Activity:
Print every line of the listing below, starting with the line that holds "F is the free" and going on through the line that holds "9.159 | 24.01 |", both included, and print nothing else.

++++++++++

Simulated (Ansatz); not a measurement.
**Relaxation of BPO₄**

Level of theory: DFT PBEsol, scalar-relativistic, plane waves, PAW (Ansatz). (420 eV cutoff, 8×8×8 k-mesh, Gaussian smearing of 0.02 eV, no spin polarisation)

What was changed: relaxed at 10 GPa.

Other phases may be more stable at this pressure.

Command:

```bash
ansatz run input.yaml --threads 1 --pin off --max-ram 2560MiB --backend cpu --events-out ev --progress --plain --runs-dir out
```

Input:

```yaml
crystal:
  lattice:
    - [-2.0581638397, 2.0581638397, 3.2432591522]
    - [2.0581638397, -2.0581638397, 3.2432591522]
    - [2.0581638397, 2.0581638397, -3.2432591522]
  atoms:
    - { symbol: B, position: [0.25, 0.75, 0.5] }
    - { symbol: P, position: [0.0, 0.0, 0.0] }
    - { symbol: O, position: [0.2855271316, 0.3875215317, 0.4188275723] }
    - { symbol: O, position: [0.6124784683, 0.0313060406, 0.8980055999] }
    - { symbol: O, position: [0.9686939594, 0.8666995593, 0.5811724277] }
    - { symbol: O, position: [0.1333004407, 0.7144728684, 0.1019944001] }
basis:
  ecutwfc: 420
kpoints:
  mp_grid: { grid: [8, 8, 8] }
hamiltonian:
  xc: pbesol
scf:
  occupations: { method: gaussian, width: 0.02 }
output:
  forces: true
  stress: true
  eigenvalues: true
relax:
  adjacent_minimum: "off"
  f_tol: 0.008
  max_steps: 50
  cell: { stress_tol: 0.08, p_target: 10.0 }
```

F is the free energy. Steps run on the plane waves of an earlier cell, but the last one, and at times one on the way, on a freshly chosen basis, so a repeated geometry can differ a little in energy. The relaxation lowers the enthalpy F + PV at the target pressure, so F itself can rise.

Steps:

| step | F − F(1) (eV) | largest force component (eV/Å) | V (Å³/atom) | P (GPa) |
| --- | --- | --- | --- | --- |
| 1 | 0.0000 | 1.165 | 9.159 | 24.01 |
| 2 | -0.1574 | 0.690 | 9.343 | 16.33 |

++++++++++

Task answer:
F is the free energy. Steps run on the plane waves of an earlier cell, but the last one, and at times one on the way, on a freshly chosen basis, so a repeated geometry can differ a little in energy. The relaxation lowers the enthalpy F + PV at the target pressure, so F itself can rise.

Steps:

| step | F − F(1) (eV) | largest force component (eV/Å) | V (Å³/atom) | P (GPa) |
| --- | --- | --- | --- | --- |
| 1 | 0.0000 | 1.165 | 9.159 | 24.01 |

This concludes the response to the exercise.